▶ _Required action_:
The data below must be repeated exactly. Leave nothing out.

▶ _Dataset entries_:
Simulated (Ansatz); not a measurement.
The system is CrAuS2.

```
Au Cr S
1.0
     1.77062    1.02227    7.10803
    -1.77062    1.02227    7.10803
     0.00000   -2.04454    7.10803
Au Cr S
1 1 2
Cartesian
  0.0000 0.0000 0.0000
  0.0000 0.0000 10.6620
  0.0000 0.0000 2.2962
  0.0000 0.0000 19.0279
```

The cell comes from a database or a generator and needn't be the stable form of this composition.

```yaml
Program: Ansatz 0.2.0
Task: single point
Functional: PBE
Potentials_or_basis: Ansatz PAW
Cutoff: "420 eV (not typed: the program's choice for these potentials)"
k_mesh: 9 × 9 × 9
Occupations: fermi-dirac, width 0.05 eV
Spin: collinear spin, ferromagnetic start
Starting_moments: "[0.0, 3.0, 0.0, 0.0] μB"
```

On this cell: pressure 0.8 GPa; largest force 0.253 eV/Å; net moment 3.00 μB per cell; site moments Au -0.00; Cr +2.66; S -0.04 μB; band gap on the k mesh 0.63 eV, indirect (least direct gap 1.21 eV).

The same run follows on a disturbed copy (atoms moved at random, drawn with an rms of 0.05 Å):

▶ _Expected answer_:
Simulated (Ansatz); not a measurement.
The system is CrAuS2.

```
Au Cr S
1.0
     1.77062    1.02227    7.10803
    -1.77062    1.02227    7.10803
     0.00000   -2.04454    7.10803
Au Cr S
1 1 2
Cartesian
  0.0000 0.0000 0.0000
  0.0000 0.0000 10.6620
  0.0000 0.0000 2.2962
  0.0000 0.0000 19.0279
```

The cell comes from a database or a generator and needn't be the stable form of this composition.

```yaml
Program: Ansatz 0.2.0
Task: single point
Functional: PBE
Potentials_or_basis: Ansatz PAW
Cutoff: "420 eV (not typed: the program's choice for these potentials)"
k_mesh: 9 × 9 × 9
Occupations: fermi-dirac, width 0.05 eV
Spin: collinear spin, ferromagnetic start
Starting_moments: "[0.0, 3.0, 0.0, 0.0] μB"
```

On this cell: pressure 0.8 GPa; largest force 0.253 eV/Å; net moment 3.00 μB per cell; site moments Au -0.00; Cr +2.66; S -0.04 μB; band gap on the k mesh 0.63 eV, indirect (least direct gap 1.21 eV).

The same run follows on a disturbed copy (atoms moved at random, drawn with an rms of 0.05 Å):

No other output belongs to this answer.